INFORMATION section start
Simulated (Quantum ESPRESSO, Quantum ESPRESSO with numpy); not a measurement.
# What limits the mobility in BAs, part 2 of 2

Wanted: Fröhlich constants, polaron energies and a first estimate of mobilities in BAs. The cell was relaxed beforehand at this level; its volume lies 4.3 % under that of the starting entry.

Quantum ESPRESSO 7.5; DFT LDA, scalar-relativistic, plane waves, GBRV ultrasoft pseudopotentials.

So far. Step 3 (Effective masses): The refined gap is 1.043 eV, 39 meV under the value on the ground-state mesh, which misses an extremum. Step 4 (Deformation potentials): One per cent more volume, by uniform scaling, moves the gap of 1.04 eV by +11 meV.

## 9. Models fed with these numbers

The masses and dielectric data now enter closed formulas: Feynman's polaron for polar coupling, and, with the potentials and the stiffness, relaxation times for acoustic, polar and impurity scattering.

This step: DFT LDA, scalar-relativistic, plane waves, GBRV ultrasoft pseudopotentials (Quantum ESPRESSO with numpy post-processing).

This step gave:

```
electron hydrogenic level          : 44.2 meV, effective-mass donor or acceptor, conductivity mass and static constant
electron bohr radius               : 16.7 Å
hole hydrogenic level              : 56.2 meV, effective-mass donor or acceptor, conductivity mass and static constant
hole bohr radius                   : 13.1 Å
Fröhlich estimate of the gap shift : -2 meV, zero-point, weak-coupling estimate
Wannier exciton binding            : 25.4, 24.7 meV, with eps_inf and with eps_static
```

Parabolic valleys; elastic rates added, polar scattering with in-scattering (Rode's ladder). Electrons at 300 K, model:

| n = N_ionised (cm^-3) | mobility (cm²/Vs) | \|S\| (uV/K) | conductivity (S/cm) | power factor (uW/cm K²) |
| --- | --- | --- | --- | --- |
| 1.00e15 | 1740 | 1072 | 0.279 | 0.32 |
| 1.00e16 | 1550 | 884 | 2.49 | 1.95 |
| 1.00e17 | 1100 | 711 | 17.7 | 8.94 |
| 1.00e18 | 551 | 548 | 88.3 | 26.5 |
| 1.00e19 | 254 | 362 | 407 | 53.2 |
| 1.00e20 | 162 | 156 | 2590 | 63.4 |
INFORMATION section end

WORK REQUEST: Everything from the first line above up to and including the line that contains "# What limits" should be printed exactly; please print only that.

TASK OUTPUT:
Simulated (Quantum ESPRESSO, Quantum ESPRESSO with numpy); not a measurement.
# What limits the mobility in BAs, part 2 of 2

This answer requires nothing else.